________________________
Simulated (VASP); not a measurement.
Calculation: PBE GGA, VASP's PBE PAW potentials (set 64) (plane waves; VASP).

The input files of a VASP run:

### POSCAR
________________________

ACTIVITY:
Each of the entries must be set down exactly, none omitted.

ANSWER SECTION:
Simulated (VASP); not a measurement.
Calculation: PBE GGA, VASP's PBE PAW potentials (set 64) (plane waves; VASP).

The input files of a VASP run:

### POSCAR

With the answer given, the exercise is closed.